+++

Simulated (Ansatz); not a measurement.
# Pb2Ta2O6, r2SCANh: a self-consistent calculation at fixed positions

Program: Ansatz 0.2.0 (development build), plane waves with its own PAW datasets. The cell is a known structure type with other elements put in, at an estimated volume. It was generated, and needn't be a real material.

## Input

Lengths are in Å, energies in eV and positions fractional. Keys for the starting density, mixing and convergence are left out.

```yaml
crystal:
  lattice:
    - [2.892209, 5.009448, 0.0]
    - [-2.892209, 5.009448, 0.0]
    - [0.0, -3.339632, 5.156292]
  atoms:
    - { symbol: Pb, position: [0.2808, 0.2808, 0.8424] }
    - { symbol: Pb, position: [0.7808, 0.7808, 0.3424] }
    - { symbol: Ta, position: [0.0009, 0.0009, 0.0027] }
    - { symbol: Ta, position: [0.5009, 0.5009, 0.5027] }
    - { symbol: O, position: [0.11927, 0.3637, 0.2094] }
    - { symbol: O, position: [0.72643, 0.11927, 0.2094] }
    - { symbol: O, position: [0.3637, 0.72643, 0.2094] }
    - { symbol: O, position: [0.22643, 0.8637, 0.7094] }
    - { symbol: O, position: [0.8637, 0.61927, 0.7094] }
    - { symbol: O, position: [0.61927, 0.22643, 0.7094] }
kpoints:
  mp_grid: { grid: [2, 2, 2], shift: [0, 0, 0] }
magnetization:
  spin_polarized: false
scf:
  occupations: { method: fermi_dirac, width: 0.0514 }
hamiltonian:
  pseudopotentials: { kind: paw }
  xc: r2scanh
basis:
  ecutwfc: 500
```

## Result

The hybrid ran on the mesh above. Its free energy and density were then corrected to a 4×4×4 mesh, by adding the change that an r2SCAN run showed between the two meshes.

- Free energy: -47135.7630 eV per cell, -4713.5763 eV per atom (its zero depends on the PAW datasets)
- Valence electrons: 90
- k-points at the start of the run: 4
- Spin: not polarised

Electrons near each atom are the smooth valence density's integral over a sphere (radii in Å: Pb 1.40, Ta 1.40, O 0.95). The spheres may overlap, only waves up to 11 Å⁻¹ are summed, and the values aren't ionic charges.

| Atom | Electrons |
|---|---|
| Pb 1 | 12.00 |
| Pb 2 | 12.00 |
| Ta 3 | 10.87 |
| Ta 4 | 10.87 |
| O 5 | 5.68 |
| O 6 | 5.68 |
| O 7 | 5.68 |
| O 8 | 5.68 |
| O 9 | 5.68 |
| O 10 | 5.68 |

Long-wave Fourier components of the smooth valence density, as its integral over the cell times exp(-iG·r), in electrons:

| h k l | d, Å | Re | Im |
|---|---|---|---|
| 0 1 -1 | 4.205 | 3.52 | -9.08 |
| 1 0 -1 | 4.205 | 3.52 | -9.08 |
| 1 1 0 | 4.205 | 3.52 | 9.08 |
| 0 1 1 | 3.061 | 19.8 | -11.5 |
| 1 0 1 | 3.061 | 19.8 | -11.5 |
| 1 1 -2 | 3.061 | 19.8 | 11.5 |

+++

• Task item
Begin at the first line of the material and transcribe each line exactly. End with the line containing "# Pb2Ta2O6, r2SCANh: a", and give nothing else.

• Expected answer
Simulated (Ansatz); not a measurement.
# Pb2Ta2O6, r2SCANh: a self-consistent calculation at fixed positions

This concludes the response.